____ DATASET RECORDS

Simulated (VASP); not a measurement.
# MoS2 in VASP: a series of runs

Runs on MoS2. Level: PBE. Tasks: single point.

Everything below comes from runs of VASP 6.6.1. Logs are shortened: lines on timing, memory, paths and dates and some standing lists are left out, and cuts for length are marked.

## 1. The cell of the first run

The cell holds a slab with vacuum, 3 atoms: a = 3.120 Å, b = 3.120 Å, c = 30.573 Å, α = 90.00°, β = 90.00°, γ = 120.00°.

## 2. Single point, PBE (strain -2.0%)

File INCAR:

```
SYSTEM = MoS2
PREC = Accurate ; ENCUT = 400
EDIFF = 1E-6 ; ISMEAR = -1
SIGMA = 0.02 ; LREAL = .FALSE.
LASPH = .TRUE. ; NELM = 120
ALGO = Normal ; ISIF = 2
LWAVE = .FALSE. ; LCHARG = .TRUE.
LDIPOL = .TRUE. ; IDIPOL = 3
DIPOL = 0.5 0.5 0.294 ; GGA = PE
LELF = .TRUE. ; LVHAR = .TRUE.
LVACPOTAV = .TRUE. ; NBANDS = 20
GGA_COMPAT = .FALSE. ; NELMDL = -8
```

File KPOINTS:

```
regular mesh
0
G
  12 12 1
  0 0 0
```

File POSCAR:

________

ACTIVITY: In this exercise, copy only the lines from the opening line of the material through the line where "Everything below comes" appears.

EXERCISE OUTPUT:
Simulated (VASP); not a measurement.
# MoS2 in VASP: a series of runs

Runs on MoS2. Level: PBE. Tasks: single point.

Everything below comes from runs of VASP 6.6.1. Logs are shortened: lines on timing, memory, paths and dates and some standing lists are left out, and cuts for length are marked.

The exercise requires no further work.